►
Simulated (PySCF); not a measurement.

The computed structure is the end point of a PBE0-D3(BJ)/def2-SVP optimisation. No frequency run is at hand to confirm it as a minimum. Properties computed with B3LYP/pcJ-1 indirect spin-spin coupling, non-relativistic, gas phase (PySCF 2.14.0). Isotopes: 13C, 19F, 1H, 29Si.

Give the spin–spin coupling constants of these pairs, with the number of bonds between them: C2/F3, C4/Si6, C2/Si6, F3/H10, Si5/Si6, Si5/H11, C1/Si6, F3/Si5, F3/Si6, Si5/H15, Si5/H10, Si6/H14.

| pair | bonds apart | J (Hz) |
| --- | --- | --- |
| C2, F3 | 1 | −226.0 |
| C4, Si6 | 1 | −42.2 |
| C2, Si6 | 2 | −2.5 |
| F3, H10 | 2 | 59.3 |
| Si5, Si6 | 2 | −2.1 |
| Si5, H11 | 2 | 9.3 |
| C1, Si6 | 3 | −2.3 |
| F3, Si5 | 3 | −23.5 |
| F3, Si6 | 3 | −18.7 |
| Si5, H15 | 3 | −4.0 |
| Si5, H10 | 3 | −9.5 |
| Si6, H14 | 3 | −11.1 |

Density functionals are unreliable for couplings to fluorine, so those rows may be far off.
◄

## [Activity]
An exact, complete copy of the lines above from the one with "Si5 | 3 | −23.5 |" through the one with "H14 | 3 | −11.1 |" is the whole answer.

## [Exercise solution]
| F3, Si5 | 3 | −23.5 |
| F3, Si6 | 3 | −18.7 |
| Si5, H15 | 3 | −4.0 |
| Si5, H10 | 3 | −9.5 |
| Si6, H14 | 3 | −11.1 |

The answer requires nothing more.